(Beginning of Extracted data)

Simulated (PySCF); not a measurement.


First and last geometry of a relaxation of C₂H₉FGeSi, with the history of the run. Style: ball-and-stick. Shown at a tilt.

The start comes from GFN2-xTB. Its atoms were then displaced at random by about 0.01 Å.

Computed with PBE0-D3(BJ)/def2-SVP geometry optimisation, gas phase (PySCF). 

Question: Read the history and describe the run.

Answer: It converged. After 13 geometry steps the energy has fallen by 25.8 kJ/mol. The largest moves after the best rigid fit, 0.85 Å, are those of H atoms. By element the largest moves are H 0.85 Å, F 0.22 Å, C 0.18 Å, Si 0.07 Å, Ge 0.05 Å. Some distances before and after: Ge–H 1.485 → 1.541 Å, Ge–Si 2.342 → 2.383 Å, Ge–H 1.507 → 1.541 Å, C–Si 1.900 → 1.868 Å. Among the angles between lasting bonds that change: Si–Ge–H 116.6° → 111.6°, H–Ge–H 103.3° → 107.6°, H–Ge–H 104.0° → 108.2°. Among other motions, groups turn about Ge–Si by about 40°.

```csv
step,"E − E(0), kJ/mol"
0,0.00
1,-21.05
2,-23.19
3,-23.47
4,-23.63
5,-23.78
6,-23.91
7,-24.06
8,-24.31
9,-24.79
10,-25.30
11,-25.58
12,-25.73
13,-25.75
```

(End of Extracted data)

▸ **Work item**
Your reply should match the data above exactly, line for line.

▸ **Exercise result**
Simulated (PySCF); not a measurement.


First and last geometry of a relaxation of C₂H₉FGeSi, with the history of the run. Style: ball-and-stick. Shown at a tilt.

The start comes from GFN2-xTB. Its atoms were then displaced at random by about 0.01 Å.

Computed with PBE0-D3(BJ)/def2-SVP geometry optimisation, gas phase (PySCF). 

Question: Read the history and describe the run.

Answer: It converged. After 13 geometry steps the energy has fallen by 25.8 kJ/mol. The largest moves after the best rigid fit, 0.85 Å, are those of H atoms. By element the largest moves are H 0.85 Å, F 0.22 Å, C 0.18 Å, Si 0.07 Å, Ge 0.05 Å. Some distances before and after: Ge–H 1.485 → 1.541 Å, Ge–Si 2.342 → 2.383 Å, Ge–H 1.507 → 1.541 Å, C–Si 1.900 → 1.868 Å. Among the angles between lasting bonds that change: Si–Ge–H 116.6° → 111.6°, H–Ge–H 103.3° → 107.6°, H–Ge–H 104.0° → 108.2°. Among other motions, groups turn about Ge–Si by about 40°.

```csv
step,"E − E(0), kJ/mol"
0,0.00
1,-21.05
2,-23.19
3,-23.47
4,-23.63
5,-23.78
6,-23.91
7,-24.06
8,-24.31
9,-24.79
10,-25.30
11,-25.58
12,-25.73
13,-25.75
```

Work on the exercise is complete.